§ EXTRACTED MATERIAL:
__________________________________________________
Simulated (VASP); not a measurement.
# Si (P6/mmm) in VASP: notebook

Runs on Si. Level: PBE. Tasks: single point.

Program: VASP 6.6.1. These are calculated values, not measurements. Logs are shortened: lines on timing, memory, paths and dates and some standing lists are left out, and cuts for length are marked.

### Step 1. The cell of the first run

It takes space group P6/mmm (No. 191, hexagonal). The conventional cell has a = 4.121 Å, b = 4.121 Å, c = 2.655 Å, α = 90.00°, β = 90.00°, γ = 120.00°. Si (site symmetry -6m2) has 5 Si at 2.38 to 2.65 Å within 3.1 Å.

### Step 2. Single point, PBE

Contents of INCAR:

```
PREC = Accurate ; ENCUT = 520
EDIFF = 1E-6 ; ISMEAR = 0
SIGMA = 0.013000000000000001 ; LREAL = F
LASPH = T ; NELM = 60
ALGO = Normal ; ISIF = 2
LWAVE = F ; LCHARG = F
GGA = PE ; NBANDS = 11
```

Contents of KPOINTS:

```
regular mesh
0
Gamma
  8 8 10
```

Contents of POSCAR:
__________________________________________________

§ EXERCISE:
The material is to be given again in full and without variation.

§ EXERCISE OUTPUT:
Simulated (VASP); not a measurement.
# Si (P6/mmm) in VASP: notebook

Runs on Si. Level: PBE. Tasks: single point.

Program: VASP 6.6.1. These are calculated values, not measurements. Logs are shortened: lines on timing, memory, paths and dates and some standing lists are left out, and cuts for length are marked.

### Step 1. The cell of the first run

It takes space group P6/mmm (No. 191, hexagonal). The conventional cell has a = 4.121 Å, b = 4.121 Å, c = 2.655 Å, α = 90.00°, β = 90.00°, γ = 120.00°. Si (site symmetry -6m2) has 5 Si at 2.38 to 2.65 Å within 3.1 Å.

### Step 2. Single point, PBE

Contents of INCAR:

```
PREC = Accurate ; ENCUT = 520
EDIFF = 1E-6 ; ISMEAR = 0
SIGMA = 0.013000000000000001 ; LREAL = F
LASPH = T ; NELM = 60
ALGO = Normal ; ISIF = 2
LWAVE = F ; LCHARG = F
GGA = PE ; NBANDS = 11
```

Contents of KPOINTS:

```
regular mesh
0
Gamma
  8 8 10
```

Contents of POSCAR:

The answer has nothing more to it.